> Work instruction
Output, please, exactly those lines of the listing that come before the line with "(D) strain tensor", along with that line itself.

Data records Block Start

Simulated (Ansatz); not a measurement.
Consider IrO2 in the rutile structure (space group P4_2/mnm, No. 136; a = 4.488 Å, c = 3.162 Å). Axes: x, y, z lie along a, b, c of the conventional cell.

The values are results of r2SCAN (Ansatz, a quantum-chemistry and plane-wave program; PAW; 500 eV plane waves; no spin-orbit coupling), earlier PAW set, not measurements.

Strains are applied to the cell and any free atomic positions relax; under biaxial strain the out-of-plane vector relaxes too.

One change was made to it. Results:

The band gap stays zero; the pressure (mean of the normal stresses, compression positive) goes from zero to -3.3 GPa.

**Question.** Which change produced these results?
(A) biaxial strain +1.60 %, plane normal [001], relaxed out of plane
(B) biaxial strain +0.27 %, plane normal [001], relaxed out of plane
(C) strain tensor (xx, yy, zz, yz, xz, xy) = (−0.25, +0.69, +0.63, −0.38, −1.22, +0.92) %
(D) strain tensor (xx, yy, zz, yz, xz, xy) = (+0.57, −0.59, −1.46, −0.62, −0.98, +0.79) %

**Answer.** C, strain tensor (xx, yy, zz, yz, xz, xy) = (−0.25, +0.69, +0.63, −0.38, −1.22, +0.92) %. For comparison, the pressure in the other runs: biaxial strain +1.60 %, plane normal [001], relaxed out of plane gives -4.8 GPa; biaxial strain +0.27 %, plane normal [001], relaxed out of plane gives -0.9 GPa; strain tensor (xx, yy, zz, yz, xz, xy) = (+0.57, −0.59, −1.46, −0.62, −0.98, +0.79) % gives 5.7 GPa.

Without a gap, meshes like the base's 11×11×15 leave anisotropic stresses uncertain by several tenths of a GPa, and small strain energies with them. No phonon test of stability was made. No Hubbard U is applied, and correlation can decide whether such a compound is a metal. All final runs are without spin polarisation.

Data records Block End

> Response
Simulated (Ansatz); not a measurement.
Consider IrO2 in the rutile structure (space group P4_2/mnm, No. 136; a = 4.488 Å, c = 3.162 Å). Axes: x, y, z lie along a, b, c of the conventional cell.

The values are results of r2SCAN (Ansatz, a quantum-chemistry and plane-wave program; PAW; 500 eV plane waves; no spin-orbit coupling), earlier PAW set, not measurements.

Strains are applied to the cell and any free atomic positions relax; under biaxial strain the out-of-plane vector relaxes too.

One change was made to it. Results:

The band gap stays zero; the pressure (mean of the normal stresses, compression positive) goes from zero to -3.3 GPa.

**Question.** Which change produced these results?
(A) biaxial strain +1.60 %, plane normal [001], relaxed out of plane
(B) biaxial strain +0.27 %, plane normal [001], relaxed out of plane
(C) strain tensor (xx, yy, zz, yz, xz, xy) = (−0.25, +0.69, +0.63, −0.38, −1.22, +0.92) %
(D) strain tensor (xx, yy, zz, yz, xz, xy) = (+0.57, −0.59, −1.46, −0.62, −0.98, +0.79) %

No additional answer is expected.